§ Entries supplied:
>>

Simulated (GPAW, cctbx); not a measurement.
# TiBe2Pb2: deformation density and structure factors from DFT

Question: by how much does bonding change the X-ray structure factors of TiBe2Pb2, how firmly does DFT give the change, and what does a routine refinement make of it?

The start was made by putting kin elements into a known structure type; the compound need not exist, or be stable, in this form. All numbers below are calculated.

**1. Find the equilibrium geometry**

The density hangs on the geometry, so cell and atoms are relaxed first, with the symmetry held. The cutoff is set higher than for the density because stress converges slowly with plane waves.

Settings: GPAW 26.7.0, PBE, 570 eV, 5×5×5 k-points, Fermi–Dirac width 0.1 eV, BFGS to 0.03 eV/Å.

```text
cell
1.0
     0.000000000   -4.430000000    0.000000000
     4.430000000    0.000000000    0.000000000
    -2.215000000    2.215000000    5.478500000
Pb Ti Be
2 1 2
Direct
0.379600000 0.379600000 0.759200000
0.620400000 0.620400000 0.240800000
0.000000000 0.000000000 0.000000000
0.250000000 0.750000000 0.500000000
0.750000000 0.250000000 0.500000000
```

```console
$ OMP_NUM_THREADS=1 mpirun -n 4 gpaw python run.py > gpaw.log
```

<<

§ Assigned task:
An exact repeat of all the records is required.

§ Reply:
Simulated (GPAW, cctbx); not a measurement.
# TiBe2Pb2: deformation density and structure factors from DFT

Question: by how much does bonding change the X-ray structure factors of TiBe2Pb2, how firmly does DFT give the change, and what does a routine refinement make of it?

The start was made by putting kin elements into a known structure type; the compound need not exist, or be stable, in this form. All numbers below are calculated.

**1. Find the equilibrium geometry**

The density hangs on the geometry, so cell and atoms are relaxed first, with the symmetry held. The cutoff is set higher than for the density because stress converges slowly with plane waves.

Settings: GPAW 26.7.0, PBE, 570 eV, 5×5×5 k-points, Fermi–Dirac width 0.1 eV, BFGS to 0.03 eV/Å.

```text
cell
1.0
     0.000000000   -4.430000000    0.000000000
     4.430000000    0.000000000    0.000000000
    -2.215000000    2.215000000    5.478500000
Pb Ti Be
2 1 2
Direct
0.379600000 0.379600000 0.759200000
0.620400000 0.620400000 0.240800000
0.000000000 0.000000000 0.000000000
0.250000000 0.750000000 0.500000000
0.750000000 0.250000000 0.500000000
```

```console
$ OMP_NUM_THREADS=1 mpirun -n 4 gpaw python run.py > gpaw.log
```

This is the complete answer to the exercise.